DATA SHOWN
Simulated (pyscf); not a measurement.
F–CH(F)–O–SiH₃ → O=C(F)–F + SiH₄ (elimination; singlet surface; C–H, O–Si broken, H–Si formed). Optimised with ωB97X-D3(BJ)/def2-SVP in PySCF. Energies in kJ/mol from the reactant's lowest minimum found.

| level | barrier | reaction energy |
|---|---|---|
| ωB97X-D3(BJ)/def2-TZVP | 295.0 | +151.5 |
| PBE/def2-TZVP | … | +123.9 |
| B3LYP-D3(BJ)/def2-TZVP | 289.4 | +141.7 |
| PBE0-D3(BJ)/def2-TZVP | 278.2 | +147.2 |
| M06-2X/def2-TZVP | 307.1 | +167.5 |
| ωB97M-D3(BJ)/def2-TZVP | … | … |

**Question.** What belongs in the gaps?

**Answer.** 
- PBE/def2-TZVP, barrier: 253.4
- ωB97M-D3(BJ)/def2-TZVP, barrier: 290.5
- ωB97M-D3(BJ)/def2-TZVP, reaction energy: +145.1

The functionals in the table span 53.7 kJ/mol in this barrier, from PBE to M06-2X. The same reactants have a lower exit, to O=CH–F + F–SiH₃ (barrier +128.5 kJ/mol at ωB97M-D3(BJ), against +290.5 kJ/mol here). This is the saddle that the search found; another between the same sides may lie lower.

WORK ORDER
In the data above, find the line with "ωB97M-D3(BJ)/def2-TZVP | … | … |" and the line with "- ωB97M-D3(BJ)/def2-TZVP, reaction". Retype both, plus every line between them, exactly.

YOUR SOLUTION
| ωB97M-D3(BJ)/def2-TZVP | … | … |

**Question.** What belongs in the gaps?

**Answer.** 
- PBE/def2-TZVP, barrier: 253.4
- ωB97M-D3(BJ)/def2-TZVP, barrier: 290.5
- ωB97M-D3(BJ)/def2-TZVP, reaction energy: +145.1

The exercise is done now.